# Activity:
Output the records exactly, with no line skipped.

+---+

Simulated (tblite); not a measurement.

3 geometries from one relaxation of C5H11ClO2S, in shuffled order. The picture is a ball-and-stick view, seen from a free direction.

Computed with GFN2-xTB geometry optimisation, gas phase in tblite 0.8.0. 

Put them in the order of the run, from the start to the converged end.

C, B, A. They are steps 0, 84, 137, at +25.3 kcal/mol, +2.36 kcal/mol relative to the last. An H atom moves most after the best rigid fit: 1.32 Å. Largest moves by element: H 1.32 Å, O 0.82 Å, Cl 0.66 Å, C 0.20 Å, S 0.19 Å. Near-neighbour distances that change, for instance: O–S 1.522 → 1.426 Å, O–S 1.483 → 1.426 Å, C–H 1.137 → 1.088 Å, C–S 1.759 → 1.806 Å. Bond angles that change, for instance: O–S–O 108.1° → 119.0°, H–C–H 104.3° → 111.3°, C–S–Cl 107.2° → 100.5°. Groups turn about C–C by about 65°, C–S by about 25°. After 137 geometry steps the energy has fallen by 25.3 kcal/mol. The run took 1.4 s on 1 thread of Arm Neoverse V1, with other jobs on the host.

+---+

# Response box:
Simulated (tblite); not a measurement.

3 geometries from one relaxation of C5H11ClO2S, in shuffled order. The picture is a ball-and-stick view, seen from a free direction.

Computed with GFN2-xTB geometry optimisation, gas phase in tblite 0.8.0. 

Put them in the order of the run, from the start to the converged end.

C, B, A. They are steps 0, 84, 137, at +25.3 kcal/mol, +2.36 kcal/mol relative to the last. An H atom moves most after the best rigid fit: 1.32 Å. Largest moves by element: H 1.32 Å, O 0.82 Å, Cl 0.66 Å, C 0.20 Å, S 0.19 Å. Near-neighbour distances that change, for instance: O–S 1.522 → 1.426 Å, O–S 1.483 → 1.426 Å, C–H 1.137 → 1.088 Å, C–S 1.759 → 1.806 Å. Bond angles that change, for instance: O–S–O 108.1° → 119.0°, H–C–H 104.3° → 111.3°, C–S–Cl 107.2° → 100.5°. Groups turn about C–C by about 65°, C–S by about 25°. After 137 geometry steps the energy has fallen by 25.3 kcal/mol. The run took 1.4 s on 1 thread of Arm Neoverse V1, with other jobs on the host.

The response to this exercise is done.